## LISTED ENTRIES
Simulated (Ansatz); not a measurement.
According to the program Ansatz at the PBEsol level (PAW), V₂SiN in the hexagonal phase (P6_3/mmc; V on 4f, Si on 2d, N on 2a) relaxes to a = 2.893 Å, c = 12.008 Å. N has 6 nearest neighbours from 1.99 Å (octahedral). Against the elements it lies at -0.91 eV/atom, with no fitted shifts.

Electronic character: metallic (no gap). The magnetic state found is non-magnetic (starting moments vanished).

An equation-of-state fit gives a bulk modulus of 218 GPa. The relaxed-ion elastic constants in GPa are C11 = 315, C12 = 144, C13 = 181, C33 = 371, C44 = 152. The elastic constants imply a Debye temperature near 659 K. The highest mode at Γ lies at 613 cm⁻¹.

## BRIEF
Return the full material exactly.

## TASK SOLUTION
Simulated (Ansatz); not a measurement.
According to the program Ansatz at the PBEsol level (PAW), V₂SiN in the hexagonal phase (P6_3/mmc; V on 4f, Si on 2d, N on 2a) relaxes to a = 2.893 Å, c = 12.008 Å. N has 6 nearest neighbours from 1.99 Å (octahedral). Against the elements it lies at -0.91 eV/atom, with no fitted shifts.

Electronic character: metallic (no gap). The magnetic state found is non-magnetic (starting moments vanished).

An equation-of-state fit gives a bulk modulus of 218 GPa. The relaxed-ion elastic constants in GPa are C11 = 315, C12 = 144, C13 = 181, C33 = 371, C44 = 152. The elastic constants imply a Debye temperature near 659 K. The highest mode at Γ lies at 613 cm⁻¹.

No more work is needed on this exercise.